Activity
Below are some records; output all of them exactly.

++++ Information provided ++++

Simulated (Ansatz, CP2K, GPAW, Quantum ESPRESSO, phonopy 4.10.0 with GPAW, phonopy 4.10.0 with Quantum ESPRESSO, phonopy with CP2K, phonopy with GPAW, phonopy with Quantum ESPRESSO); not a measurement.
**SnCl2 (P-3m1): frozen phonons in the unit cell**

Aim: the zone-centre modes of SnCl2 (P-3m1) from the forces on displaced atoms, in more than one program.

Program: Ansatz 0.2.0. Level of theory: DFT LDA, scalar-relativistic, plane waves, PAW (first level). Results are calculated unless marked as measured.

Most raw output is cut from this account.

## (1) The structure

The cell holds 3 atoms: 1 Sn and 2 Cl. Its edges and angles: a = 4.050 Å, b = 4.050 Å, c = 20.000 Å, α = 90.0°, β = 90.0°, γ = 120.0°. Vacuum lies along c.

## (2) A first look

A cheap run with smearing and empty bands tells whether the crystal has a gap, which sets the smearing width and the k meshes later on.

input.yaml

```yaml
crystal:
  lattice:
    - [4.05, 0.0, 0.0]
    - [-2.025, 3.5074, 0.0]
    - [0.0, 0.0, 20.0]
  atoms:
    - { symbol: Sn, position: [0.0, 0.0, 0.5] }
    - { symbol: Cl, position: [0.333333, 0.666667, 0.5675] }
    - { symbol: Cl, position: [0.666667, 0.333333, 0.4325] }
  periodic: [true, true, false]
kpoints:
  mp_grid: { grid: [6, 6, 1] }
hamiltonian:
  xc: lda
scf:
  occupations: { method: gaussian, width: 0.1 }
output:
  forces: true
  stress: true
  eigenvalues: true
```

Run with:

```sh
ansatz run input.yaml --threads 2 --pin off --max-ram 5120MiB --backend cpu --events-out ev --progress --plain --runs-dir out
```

++++

Task response
Simulated (Ansatz, CP2K, GPAW, Quantum ESPRESSO, phonopy 4.10.0 with GPAW, phonopy 4.10.0 with Quantum ESPRESSO, phonopy with CP2K, phonopy with GPAW, phonopy with Quantum ESPRESSO); not a measurement.
**SnCl2 (P-3m1): frozen phonons in the unit cell**

Aim: the zone-centre modes of SnCl2 (P-3m1) from the forces on displaced atoms, in more than one program.

Program: Ansatz 0.2.0. Level of theory: DFT LDA, scalar-relativistic, plane waves, PAW (first level). Results are calculated unless marked as measured.

Most raw output is cut from this account.

## (1) The structure

The cell holds 3 atoms: 1 Sn and 2 Cl. Its edges and angles: a = 4.050 Å, b = 4.050 Å, c = 20.000 Å, α = 90.0°, β = 90.0°, γ = 120.0°. Vacuum lies along c.

## (2) A first look

A cheap run with smearing and empty bands tells whether the crystal has a gap, which sets the smearing width and the k meshes later on.

input.yaml

```yaml
crystal:
  lattice:
    - [4.05, 0.0, 0.0]
    - [-2.025, 3.5074, 0.0]
    - [0.0, 0.0, 20.0]
  atoms:
    - { symbol: Sn, position: [0.0, 0.0, 0.5] }
    - { symbol: Cl, position: [0.333333, 0.666667, 0.5675] }
    - { symbol: Cl, position: [0.666667, 0.333333, 0.4325] }
  periodic: [true, true, false]
kpoints:
  mp_grid: { grid: [6, 6, 1] }
hamiltonian:
  xc: lda
scf:
  occupations: { method: gaussian, width: 0.1 }
output:
  forces: true
  stress: true
  eigenvalues: true
```

Run with:

```sh
ansatz run input.yaml --threads 2 --pin off --max-ram 5120MiB --backend cpu --events-out ev --progress --plain --runs-dir out
```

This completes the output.